**WORK ITEM:** Below are records; quote them exactly from the first line through the line that contains "All values below".

**RECORDED DATA:**
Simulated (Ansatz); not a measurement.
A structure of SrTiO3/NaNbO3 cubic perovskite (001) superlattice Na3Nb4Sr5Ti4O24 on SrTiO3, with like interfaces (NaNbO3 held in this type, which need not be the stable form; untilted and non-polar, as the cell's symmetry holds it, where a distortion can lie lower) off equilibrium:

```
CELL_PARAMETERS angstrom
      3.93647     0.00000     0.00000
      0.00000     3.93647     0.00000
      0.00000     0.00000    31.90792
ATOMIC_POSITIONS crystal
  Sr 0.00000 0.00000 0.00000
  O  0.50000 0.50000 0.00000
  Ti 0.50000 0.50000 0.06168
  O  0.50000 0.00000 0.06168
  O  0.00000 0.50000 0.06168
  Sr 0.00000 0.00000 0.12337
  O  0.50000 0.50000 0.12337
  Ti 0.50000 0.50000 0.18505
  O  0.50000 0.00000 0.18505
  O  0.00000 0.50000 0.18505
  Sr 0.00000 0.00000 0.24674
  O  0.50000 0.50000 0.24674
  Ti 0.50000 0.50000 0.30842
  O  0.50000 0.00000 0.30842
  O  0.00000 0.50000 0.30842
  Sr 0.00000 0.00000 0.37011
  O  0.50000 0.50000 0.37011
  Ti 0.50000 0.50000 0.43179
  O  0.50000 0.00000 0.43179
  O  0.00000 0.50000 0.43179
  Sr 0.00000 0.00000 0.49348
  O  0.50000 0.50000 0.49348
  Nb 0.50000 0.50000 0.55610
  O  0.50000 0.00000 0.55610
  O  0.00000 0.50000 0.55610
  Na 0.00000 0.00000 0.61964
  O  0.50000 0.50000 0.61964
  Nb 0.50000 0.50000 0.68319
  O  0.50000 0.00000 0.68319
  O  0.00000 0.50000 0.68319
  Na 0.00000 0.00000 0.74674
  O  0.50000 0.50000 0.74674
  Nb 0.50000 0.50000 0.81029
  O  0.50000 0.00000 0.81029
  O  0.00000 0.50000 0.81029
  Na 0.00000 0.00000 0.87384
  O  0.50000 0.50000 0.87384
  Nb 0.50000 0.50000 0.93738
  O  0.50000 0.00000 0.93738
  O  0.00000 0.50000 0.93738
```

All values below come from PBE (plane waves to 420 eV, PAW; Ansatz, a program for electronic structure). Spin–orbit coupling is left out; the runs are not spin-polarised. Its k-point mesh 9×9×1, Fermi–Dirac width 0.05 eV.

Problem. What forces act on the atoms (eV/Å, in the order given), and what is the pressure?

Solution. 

**WRITTEN RESPONSE:**
Simulated (Ansatz); not a measurement.
A structure of SrTiO3/NaNbO3 cubic perovskite (001) superlattice Na3Nb4Sr5Ti4O24 on SrTiO3, with like interfaces (NaNbO3 held in this type, which need not be the stable form; untilted and non-polar, as the cell's symmetry holds it, where a distortion can lie lower) off equilibrium:

```
CELL_PARAMETERS angstrom
      3.93647     0.00000     0.00000
      0.00000     3.93647     0.00000
      0.00000     0.00000    31.90792
ATOMIC_POSITIONS crystal
  Sr 0.00000 0.00000 0.00000
  O  0.50000 0.50000 0.00000
  Ti 0.50000 0.50000 0.06168
  O  0.50000 0.00000 0.06168
  O  0.00000 0.50000 0.06168
  Sr 0.00000 0.00000 0.12337
  O  0.50000 0.50000 0.12337
  Ti 0.50000 0.50000 0.18505
  O  0.50000 0.00000 0.18505
  O  0.00000 0.50000 0.18505
  Sr 0.00000 0.00000 0.24674
  O  0.50000 0.50000 0.24674
  Ti 0.50000 0.50000 0.30842
  O  0.50000 0.00000 0.30842
  O  0.00000 0.50000 0.30842
  Sr 0.00000 0.00000 0.37011
  O  0.50000 0.50000 0.37011
  Ti 0.50000 0.50000 0.43179
  O  0.50000 0.00000 0.43179
  O  0.00000 0.50000 0.43179
  Sr 0.00000 0.00000 0.49348
  O  0.50000 0.50000 0.49348
  Nb 0.50000 0.50000 0.55610
  O  0.50000 0.00000 0.55610
  O  0.00000 0.50000 0.55610
  Na 0.00000 0.00000 0.61964
  O  0.50000 0.50000 0.61964
  Nb 0.50000 0.50000 0.68319
  O  0.50000 0.00000 0.68319
  O  0.00000 0.50000 0.68319
  Na 0.00000 0.00000 0.74674
  O  0.50000 0.50000 0.74674
  Nb 0.50000 0.50000 0.81029
  O  0.50000 0.00000 0.81029
  O  0.00000 0.50000 0.81029
  Na 0.00000 0.00000 0.87384
  O  0.50000 0.50000 0.87384
  Nb 0.50000 0.50000 0.93738
  O  0.50000 0.00000 0.93738
  O  0.00000 0.50000 0.93738
```

All values below come from PBE (plane waves to 420 eV, PAW; Ansatz, a program for electronic structure). Spin–orbit coupling is left out; the runs are not spin-polarised. Its k-point mesh 9×9×1, Fermi–Dirac width 0.05 eV.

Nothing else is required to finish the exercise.